WORK ITEM:
From the first record below to the last, retype each one exactly.

··········
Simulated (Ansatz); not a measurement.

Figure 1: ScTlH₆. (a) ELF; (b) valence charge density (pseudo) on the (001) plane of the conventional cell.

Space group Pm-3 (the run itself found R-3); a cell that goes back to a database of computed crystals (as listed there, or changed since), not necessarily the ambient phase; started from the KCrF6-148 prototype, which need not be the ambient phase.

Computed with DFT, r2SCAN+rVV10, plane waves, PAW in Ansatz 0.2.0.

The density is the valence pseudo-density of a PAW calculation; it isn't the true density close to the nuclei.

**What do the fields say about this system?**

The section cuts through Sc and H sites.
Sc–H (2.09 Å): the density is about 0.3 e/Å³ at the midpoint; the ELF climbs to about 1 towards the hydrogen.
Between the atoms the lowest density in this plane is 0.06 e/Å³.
··········

RESPONSE BOX:
Simulated (Ansatz); not a measurement.

Figure 1: ScTlH₆. (a) ELF; (b) valence charge density (pseudo) on the (001) plane of the conventional cell.

Space group Pm-3 (the run itself found R-3); a cell that goes back to a database of computed crystals (as listed there, or changed since), not necessarily the ambient phase; started from the KCrF6-148 prototype, which need not be the ambient phase.

Computed with DFT, r2SCAN+rVV10, plane waves, PAW in Ansatz 0.2.0.

The density is the valence pseudo-density of a PAW calculation; it isn't the true density close to the nuclei.

**What do the fields say about this system?**

The section cuts through Sc and H sites.
Sc–H (2.09 Å): the density is about 0.3 e/Å³ at the midpoint; the ELF climbs to about 1 towards the hydrogen.
Between the atoms the lowest density in this plane is 0.06 e/Å³.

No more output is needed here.